- **Exercise**:
Copy every line of the material precisely.

- **Entries supplied**:
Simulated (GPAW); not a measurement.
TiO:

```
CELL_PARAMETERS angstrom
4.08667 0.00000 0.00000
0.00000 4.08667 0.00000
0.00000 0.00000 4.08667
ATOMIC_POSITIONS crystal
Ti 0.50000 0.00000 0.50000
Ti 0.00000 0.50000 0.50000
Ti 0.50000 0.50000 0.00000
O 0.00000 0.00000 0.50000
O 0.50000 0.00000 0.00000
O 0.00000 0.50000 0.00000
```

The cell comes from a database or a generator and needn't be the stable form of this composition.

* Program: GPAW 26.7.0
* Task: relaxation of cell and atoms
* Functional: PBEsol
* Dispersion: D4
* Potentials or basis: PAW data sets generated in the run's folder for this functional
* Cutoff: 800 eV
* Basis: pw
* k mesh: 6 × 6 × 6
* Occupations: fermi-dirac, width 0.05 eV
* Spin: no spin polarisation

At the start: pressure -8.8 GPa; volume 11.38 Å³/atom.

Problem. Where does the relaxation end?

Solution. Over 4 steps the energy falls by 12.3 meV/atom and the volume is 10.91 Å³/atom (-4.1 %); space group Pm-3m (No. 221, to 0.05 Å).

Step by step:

- **Exercise result**:
Simulated (GPAW); not a measurement.
TiO:

```
CELL_PARAMETERS angstrom
4.08667 0.00000 0.00000
0.00000 4.08667 0.00000
0.00000 0.00000 4.08667
ATOMIC_POSITIONS crystal
Ti 0.50000 0.00000 0.50000
Ti 0.00000 0.50000 0.50000
Ti 0.50000 0.50000 0.00000
O 0.00000 0.00000 0.50000
O 0.50000 0.00000 0.00000
O 0.00000 0.50000 0.00000
```

The cell comes from a database or a generator and needn't be the stable form of this composition.

* Program: GPAW 26.7.0
* Task: relaxation of cell and atoms
* Functional: PBEsol
* Dispersion: D4
* Potentials or basis: PAW data sets generated in the run's folder for this functional
* Cutoff: 800 eV
* Basis: pw
* k mesh: 6 × 6 × 6
* Occupations: fermi-dirac, width 0.05 eV
* Spin: no spin polarisation

At the start: pressure -8.8 GPa; volume 11.38 Å³/atom.

Problem. Where does the relaxation end?

Solution. Over 4 steps the energy falls by 12.3 meV/atom and the volume is 10.91 Å³/atom (-4.1 %); space group Pm-3m (No. 221, to 0.05 Å).

Step by step:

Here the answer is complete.